Repeat exactly the lines from the start of the material below up to and including the "# KAu2Se4Sb, LDA" line.

Available data>
============

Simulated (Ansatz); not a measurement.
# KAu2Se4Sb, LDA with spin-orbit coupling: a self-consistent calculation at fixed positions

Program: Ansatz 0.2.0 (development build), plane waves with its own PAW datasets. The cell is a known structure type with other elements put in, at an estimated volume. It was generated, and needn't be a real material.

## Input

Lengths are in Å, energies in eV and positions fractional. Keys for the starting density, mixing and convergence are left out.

============

Response area>
Simulated (Ansatz); not a measurement.
# KAu2Se4Sb, LDA with spin-orbit coupling: a self-consistent calculation at fixed positions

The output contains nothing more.